++++ LISTED RECORDS

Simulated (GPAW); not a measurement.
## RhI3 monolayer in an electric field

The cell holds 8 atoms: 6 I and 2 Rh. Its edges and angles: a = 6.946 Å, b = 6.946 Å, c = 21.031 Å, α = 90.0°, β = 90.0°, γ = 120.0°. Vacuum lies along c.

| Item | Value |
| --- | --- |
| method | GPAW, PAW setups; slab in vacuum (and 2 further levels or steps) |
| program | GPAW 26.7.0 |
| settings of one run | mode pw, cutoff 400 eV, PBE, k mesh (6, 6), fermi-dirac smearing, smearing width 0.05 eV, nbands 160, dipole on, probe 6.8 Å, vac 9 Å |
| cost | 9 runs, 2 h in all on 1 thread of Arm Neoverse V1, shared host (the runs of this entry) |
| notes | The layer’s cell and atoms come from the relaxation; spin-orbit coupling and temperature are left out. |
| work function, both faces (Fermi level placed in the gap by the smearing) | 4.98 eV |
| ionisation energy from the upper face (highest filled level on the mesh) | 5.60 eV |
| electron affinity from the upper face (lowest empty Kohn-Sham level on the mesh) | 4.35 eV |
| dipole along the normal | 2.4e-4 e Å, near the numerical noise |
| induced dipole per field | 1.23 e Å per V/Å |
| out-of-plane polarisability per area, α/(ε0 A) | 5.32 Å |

++++++++

:: REQUIREMENT ::
Once the line with "numerical noise |" is found in the records above, print exactly that line and every line after it through the line with "Å per V/Å |".

:: TASK ANSWER ::
| dipole along the normal | 2.4e-4 e Å, near the numerical noise |
| induced dipole per field | 1.23 e Å per V/Å |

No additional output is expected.